═══ INFORMATION PROVIDED ═══
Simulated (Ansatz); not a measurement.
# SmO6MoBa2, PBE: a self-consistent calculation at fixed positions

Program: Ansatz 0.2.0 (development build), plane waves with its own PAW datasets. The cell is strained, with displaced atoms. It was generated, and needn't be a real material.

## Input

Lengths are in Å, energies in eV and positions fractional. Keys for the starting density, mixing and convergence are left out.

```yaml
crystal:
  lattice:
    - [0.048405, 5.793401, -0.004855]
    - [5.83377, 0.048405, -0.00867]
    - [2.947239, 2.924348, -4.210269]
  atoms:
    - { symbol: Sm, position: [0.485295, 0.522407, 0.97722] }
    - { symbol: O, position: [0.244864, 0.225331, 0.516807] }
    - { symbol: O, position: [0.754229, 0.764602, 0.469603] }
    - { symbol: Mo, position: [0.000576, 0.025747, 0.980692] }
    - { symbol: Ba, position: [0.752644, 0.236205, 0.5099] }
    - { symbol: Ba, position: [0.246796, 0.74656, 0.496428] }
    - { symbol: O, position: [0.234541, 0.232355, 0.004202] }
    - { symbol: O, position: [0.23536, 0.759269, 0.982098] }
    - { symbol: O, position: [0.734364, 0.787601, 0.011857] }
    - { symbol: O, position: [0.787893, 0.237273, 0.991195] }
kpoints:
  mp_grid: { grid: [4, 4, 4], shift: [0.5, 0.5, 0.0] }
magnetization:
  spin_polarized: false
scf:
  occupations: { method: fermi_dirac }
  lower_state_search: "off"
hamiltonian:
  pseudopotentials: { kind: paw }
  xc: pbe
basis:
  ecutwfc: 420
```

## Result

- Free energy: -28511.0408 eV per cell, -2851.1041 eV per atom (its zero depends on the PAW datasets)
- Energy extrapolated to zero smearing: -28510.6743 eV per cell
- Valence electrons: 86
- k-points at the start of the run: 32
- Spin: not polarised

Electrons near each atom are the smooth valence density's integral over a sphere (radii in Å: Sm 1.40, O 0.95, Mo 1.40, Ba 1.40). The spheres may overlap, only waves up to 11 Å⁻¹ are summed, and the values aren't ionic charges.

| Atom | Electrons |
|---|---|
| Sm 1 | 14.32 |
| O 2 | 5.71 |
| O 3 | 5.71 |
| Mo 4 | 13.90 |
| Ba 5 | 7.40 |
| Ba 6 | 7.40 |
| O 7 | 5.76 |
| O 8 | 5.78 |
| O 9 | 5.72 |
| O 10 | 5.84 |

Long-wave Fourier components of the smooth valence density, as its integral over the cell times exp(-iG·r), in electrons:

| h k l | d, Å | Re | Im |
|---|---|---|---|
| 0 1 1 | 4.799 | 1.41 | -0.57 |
═══

### WORK ORDER
What are the exact lines from the beginning of the material through the line containing "- Spin: not polarised"? Write out those lines alone.

### EXERCISE RESULT
Simulated (Ansatz); not a measurement.
# SmO6MoBa2, PBE: a self-consistent calculation at fixed positions

Program: Ansatz 0.2.0 (development build), plane waves with its own PAW datasets. The cell is strained, with displaced atoms. It was generated, and needn't be a real material.

## Input

Lengths are in Å, energies in eV and positions fractional. Keys for the starting density, mixing and convergence are left out.

```yaml
crystal:
  lattice:
    - [0.048405, 5.793401, -0.004855]
    - [5.83377, 0.048405, -0.00867]
    - [2.947239, 2.924348, -4.210269]
  atoms:
    - { symbol: Sm, position: [0.485295, 0.522407, 0.97722] }
    - { symbol: O, position: [0.244864, 0.225331, 0.516807] }
    - { symbol: O, position: [0.754229, 0.764602, 0.469603] }
    - { symbol: Mo, position: [0.000576, 0.025747, 0.980692] }
    - { symbol: Ba, position: [0.752644, 0.236205, 0.5099] }
    - { symbol: Ba, position: [0.246796, 0.74656, 0.496428] }
    - { symbol: O, position: [0.234541, 0.232355, 0.004202] }
    - { symbol: O, position: [0.23536, 0.759269, 0.982098] }
    - { symbol: O, position: [0.734364, 0.787601, 0.011857] }
    - { symbol: O, position: [0.787893, 0.237273, 0.991195] }
kpoints:
  mp_grid: { grid: [4, 4, 4], shift: [0.5, 0.5, 0.0] }
magnetization:
  spin_polarized: false
scf:
  occupations: { method: fermi_dirac }
  lower_state_search: "off"
hamiltonian:
  pseudopotentials: { kind: paw }
  xc: pbe
basis:
  ecutwfc: 420
```

## Result

- Free energy: -28511.0408 eV per cell, -2851.1041 eV per atom (its zero depends on the PAW datasets)
- Energy extrapolated to zero smearing: -28510.6743 eV per cell
- Valence electrons: 86
- k-points at the start of the run: 32
- Spin: not polarised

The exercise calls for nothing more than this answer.